EXERCISE
In the material below, the required lines run from the one containing "118° in size, that is anticlinal." through the one containing "## Levels of theory compared". Copy those lines exactly, ends included, and nothing else.

Segment Open

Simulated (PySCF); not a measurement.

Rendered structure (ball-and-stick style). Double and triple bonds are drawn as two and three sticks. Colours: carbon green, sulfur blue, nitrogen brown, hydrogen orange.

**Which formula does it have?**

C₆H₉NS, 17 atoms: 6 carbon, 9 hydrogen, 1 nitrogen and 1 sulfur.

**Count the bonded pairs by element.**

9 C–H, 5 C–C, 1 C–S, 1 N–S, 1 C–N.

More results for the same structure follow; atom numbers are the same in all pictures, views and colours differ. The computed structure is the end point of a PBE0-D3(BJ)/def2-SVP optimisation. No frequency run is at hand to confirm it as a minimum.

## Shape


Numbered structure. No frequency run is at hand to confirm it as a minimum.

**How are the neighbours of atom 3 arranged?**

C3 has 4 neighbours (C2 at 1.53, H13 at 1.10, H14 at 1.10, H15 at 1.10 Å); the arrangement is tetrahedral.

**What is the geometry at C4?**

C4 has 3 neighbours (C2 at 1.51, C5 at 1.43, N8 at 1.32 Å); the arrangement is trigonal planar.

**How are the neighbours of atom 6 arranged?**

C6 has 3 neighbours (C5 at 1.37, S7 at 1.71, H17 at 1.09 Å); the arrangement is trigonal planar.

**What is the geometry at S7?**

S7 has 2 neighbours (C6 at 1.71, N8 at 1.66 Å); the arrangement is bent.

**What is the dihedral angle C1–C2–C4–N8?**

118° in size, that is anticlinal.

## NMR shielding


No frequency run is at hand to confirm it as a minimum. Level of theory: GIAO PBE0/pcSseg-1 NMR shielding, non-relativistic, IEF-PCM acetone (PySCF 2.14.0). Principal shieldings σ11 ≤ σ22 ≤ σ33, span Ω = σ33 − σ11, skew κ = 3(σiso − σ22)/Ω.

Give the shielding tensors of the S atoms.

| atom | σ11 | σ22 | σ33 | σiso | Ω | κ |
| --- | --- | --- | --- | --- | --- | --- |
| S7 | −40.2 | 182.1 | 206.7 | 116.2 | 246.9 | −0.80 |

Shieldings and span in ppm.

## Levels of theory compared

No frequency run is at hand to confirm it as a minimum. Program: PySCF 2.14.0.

Segment Closed

WRITTEN RESPONSE
118° in size, that is anticlinal.

## NMR shielding


No frequency run is at hand to confirm it as a minimum. Level of theory: GIAO PBE0/pcSseg-1 NMR shielding, non-relativistic, IEF-PCM acetone (PySCF 2.14.0). Principal shieldings σ11 ≤ σ22 ≤ σ33, span Ω = σ33 − σ11, skew κ = 3(σiso − σ22)/Ω.

Give the shielding tensors of the S atoms.

| atom | σ11 | σ22 | σ33 | σiso | Ω | κ |
| --- | --- | --- | --- | --- | --- | --- |
| S7 | −40.2 | 182.1 | 206.7 | 116.2 | 246.9 | −0.80 |

Shieldings and span in ppm.

## Levels of theory compared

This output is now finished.